Data for analysis:
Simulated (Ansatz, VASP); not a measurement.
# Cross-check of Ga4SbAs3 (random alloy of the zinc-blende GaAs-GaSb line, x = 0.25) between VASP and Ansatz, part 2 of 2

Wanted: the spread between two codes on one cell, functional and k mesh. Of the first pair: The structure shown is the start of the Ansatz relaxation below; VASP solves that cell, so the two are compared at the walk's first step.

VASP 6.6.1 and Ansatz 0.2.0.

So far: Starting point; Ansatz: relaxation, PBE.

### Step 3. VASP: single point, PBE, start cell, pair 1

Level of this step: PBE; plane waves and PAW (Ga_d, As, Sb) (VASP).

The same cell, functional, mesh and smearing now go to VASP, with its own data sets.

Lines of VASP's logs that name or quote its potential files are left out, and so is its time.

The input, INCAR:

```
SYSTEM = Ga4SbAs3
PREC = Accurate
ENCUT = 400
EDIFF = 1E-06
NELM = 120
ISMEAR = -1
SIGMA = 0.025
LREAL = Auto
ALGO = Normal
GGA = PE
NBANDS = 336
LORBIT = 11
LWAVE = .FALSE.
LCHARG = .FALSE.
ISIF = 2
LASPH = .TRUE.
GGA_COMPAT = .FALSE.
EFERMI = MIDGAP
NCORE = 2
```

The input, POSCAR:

Brief:
Begin at the first line of the material and transcribe each line exactly. End with the line containing "# Cross-check of", and give nothing else.

Worked solution:
Simulated (Ansatz, VASP); not a measurement.
# Cross-check of Ga4SbAs3 (random alloy of the zinc-blende GaAs-GaSb line, x = 0.25) between VASP and Ansatz, part 2 of 2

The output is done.